Task item: All lines from the opening of the entries below through the line containing "Conventional cell: a" must be output exactly as they appear, with no other lines.

Start of Block

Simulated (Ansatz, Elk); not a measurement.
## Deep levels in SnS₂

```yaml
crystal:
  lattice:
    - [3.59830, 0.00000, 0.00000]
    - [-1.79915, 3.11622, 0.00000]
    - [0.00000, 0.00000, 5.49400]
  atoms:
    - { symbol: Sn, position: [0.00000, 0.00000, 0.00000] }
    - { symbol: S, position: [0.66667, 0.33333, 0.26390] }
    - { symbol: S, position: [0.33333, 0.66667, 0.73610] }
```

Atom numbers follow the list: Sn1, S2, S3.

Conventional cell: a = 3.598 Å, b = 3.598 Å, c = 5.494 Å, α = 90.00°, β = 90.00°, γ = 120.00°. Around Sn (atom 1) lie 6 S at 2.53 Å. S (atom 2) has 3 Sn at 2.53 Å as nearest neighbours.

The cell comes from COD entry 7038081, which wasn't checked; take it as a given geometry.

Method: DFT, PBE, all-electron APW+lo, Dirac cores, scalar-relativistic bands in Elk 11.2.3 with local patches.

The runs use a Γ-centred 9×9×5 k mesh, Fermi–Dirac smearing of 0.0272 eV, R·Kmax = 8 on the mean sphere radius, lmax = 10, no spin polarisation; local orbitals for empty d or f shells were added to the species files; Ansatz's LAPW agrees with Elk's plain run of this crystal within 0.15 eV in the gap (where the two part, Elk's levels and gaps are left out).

End of Block

Expected answer:
Simulated (Ansatz, Elk); not a measurement.
## Deep levels in SnS₂

```yaml
crystal:
  lattice:
    - [3.59830, 0.00000, 0.00000]
    - [-1.79915, 3.11622, 0.00000]
    - [0.00000, 0.00000, 5.49400]
  atoms:
    - { symbol: Sn, position: [0.00000, 0.00000, 0.00000] }
    - { symbol: S, position: [0.66667, 0.33333, 0.26390] }
    - { symbol: S, position: [0.33333, 0.66667, 0.73610] }
```

Atom numbers follow the list: Sn1, S2, S3.

Conventional cell: a = 3.598 Å, b = 3.598 Å, c = 5.494 Å, α = 90.00°, β = 90.00°, γ = 120.00°. Around Sn (atom 1) lie 6 S at 2.53 Å. S (atom 2) has 3 Sn at 2.53 Å as nearest neighbours.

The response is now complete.